▸ **Extracted information**
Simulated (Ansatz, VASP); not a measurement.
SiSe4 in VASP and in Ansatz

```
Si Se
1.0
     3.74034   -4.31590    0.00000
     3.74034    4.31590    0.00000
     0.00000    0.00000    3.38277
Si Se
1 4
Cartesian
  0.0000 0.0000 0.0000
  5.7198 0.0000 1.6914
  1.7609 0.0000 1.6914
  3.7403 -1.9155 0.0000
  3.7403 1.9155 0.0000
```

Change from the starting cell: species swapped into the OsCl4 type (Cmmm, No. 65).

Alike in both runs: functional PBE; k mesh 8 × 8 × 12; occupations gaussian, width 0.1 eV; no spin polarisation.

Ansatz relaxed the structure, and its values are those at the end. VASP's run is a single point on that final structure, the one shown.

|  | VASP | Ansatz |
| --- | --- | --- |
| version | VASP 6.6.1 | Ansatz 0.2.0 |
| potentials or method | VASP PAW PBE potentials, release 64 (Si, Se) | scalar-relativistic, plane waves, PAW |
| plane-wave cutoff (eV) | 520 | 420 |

▸ **Work request**
Please reproduce every record shown above, exactly as written.

▸ **Answer area**
Simulated (Ansatz, VASP); not a measurement.
SiSe4 in VASP and in Ansatz

```
Si Se
1.0
     3.74034   -4.31590    0.00000
     3.74034    4.31590    0.00000
     0.00000    0.00000    3.38277
Si Se
1 4
Cartesian
  0.0000 0.0000 0.0000
  5.7198 0.0000 1.6914
  1.7609 0.0000 1.6914
  3.7403 -1.9155 0.0000
  3.7403 1.9155 0.0000
```

Change from the starting cell: species swapped into the OsCl4 type (Cmmm, No. 65).

Alike in both runs: functional PBE; k mesh 8 × 8 × 12; occupations gaussian, width 0.1 eV; no spin polarisation.

Ansatz relaxed the structure, and its values are those at the end. VASP's run is a single point on that final structure, the one shown.

|  | VASP | Ansatz |
| --- | --- | --- |
| version | VASP 6.6.1 | Ansatz 0.2.0 |
| potentials or method | VASP PAW PBE potentials, release 64 (Si, Se) | scalar-relativistic, plane waves, PAW |
| plane-wave cutoff (eV) | 520 | 420 |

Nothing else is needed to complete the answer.